Work order>
Word for word, transcribe every line below.

Study material>
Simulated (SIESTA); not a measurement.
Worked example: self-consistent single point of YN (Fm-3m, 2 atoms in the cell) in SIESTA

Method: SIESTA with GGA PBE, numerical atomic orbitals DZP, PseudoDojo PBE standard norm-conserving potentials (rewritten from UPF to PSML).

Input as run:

Problem solution>
Simulated (SIESTA); not a measurement.
Worked example: self-consistent single point of YN (Fm-3m, 2 atoms in the cell) in SIESTA

Method: SIESTA with GGA PBE, numerical atomic orbitals DZP, PseudoDojo PBE standard norm-conserving potentials (rewritten from UPF to PSML).

Input as run:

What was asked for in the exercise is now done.